▼

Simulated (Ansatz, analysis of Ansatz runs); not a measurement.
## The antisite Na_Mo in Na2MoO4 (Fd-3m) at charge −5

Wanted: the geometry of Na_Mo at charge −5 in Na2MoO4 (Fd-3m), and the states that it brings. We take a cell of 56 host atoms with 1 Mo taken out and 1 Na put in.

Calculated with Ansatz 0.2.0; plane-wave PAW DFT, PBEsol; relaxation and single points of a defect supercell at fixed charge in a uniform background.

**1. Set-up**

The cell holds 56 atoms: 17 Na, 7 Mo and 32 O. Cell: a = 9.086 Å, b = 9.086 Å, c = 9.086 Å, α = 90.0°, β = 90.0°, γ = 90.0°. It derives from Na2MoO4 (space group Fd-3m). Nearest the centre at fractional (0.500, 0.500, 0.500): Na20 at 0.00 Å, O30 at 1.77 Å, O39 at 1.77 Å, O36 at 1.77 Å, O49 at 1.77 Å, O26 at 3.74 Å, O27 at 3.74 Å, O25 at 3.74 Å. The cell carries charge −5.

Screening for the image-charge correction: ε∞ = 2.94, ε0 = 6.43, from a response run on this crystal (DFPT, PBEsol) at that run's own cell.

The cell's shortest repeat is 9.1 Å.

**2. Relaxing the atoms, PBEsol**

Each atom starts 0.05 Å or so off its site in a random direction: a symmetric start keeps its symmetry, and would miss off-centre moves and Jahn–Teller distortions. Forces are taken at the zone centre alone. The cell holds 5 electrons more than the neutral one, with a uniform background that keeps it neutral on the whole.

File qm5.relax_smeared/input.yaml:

▲

Print only the lines that run from the start of the listing to the line bearing "Each atom starts"; please keep the first line and that last one, exactly as they appear.

▶ _WRITTEN SOLUTION_
Simulated (Ansatz, analysis of Ansatz runs); not a measurement.
## The antisite Na_Mo in Na2MoO4 (Fd-3m) at charge −5

Wanted: the geometry of Na_Mo at charge −5 in Na2MoO4 (Fd-3m), and the states that it brings. We take a cell of 56 host atoms with 1 Mo taken out and 1 Na put in.

Calculated with Ansatz 0.2.0; plane-wave PAW DFT, PBEsol; relaxation and single points of a defect supercell at fixed charge in a uniform background.

**1. Set-up**

The cell holds 56 atoms: 17 Na, 7 Mo and 32 O. Cell: a = 9.086 Å, b = 9.086 Å, c = 9.086 Å, α = 90.0°, β = 90.0°, γ = 90.0°. It derives from Na2MoO4 (space group Fd-3m). Nearest the centre at fractional (0.500, 0.500, 0.500): Na20 at 0.00 Å, O30 at 1.77 Å, O39 at 1.77 Å, O36 at 1.77 Å, O49 at 1.77 Å, O26 at 3.74 Å, O27 at 3.74 Å, O25 at 3.74 Å. The cell carries charge −5.

Screening for the image-charge correction: ε∞ = 2.94, ε0 = 6.43, from a response run on this crystal (DFPT, PBEsol) at that run's own cell.

The cell's shortest repeat is 9.1 Å.

**2. Relaxing the atoms, PBEsol**

Each atom starts 0.05 Å or so off its site in a random direction: a symmetric start keeps its symmetry, and would miss off-centre moves and Jahn–Teller distortions. Forces are taken at the zone centre alone. The cell holds 5 electrons more than the neutral one, with a uniform background that keeps it neutral on the whole.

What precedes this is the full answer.